*Requirement:* Print each line from the start of the records below up through the line where "Theory: DFT PBEsol, scalar-relativistic, plane" is found, exactly as given.

*Extracted records:*
===============

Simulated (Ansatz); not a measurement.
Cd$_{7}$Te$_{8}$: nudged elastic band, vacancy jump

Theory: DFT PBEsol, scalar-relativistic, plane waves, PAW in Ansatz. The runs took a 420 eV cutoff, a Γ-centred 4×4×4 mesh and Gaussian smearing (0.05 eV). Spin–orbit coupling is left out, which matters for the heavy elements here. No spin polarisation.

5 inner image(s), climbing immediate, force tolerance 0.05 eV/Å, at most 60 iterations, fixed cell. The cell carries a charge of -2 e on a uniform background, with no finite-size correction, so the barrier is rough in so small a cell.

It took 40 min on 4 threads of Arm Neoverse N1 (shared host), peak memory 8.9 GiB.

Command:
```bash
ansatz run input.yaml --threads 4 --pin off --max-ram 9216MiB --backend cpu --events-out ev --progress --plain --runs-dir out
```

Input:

===============

*Result:*
Simulated (Ansatz); not a measurement.
Cd$_{7}$Te$_{8}$: nudged elastic band, vacancy jump

Theory: DFT PBEsol, scalar-relativistic, plane waves, PAW in Ansatz. The runs took a 420 eV cutoff, a Γ-centred 4×4×4 mesh and Gaussian smearing (0.05 eV). Spin–orbit coupling is left out, which matters for the heavy elements here. No spin polarisation.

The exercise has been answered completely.